*Task item*: Copy exactly the lines of the data below that run from the line holding "This is the" through the line holding "Space group Ima2.", both ends included.

::: Entries shown :::
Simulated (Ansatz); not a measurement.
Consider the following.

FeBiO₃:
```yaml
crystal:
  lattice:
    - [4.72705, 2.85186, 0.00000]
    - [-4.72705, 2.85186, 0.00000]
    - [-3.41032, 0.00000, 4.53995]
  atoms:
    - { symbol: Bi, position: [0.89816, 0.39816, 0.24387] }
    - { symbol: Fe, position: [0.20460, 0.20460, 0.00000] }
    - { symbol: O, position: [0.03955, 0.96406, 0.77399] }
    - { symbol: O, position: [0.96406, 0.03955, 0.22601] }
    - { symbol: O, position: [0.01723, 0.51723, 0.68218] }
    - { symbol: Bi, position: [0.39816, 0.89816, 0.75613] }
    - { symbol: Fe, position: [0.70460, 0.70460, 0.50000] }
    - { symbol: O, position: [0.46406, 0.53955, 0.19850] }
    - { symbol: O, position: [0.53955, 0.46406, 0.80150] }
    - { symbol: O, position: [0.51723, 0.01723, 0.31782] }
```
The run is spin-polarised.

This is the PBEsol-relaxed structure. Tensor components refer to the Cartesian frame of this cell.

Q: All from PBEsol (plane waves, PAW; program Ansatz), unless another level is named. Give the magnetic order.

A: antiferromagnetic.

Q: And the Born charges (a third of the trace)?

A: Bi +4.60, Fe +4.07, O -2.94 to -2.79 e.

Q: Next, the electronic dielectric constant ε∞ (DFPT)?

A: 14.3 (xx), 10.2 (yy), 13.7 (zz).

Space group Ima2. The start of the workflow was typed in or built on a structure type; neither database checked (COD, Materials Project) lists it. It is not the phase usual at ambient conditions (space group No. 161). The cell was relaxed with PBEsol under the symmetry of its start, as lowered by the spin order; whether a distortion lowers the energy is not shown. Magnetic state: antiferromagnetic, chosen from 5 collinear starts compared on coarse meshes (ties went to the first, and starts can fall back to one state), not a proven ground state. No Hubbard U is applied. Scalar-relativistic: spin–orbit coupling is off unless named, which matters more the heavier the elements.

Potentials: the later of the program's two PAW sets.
:::

*Expected answer*:
This is the PBEsol-relaxed structure. Tensor components refer to the Cartesian frame of this cell.

Q: All from PBEsol (plane waves, PAW; program Ansatz), unless another level is named. Give the magnetic order.

A: antiferromagnetic.

Q: And the Born charges (a third of the trace)?

A: Bi +4.60, Fe +4.07, O -2.94 to -2.79 e.

Q: Next, the electronic dielectric constant ε∞ (DFPT)?

A: 14.3 (xx), 10.2 (yy), 13.7 (zz).

Space group Ima2. The start of the workflow was typed in or built on a structure type; neither database checked (COD, Materials Project) lists it. It is not the phase usual at ambient conditions (space group No. 161). The cell was relaxed with PBEsol under the symmetry of its start, as lowered by the spin order; whether a distortion lowers the energy is not shown. Magnetic state: antiferromagnetic, chosen from 5 collinear starts compared on coarse meshes (ties went to the first, and starts can fall back to one state), not a proven ground state. No Hubbard U is applied. Scalar-relativistic: spin–orbit coupling is off unless named, which matters more the heavier the elements.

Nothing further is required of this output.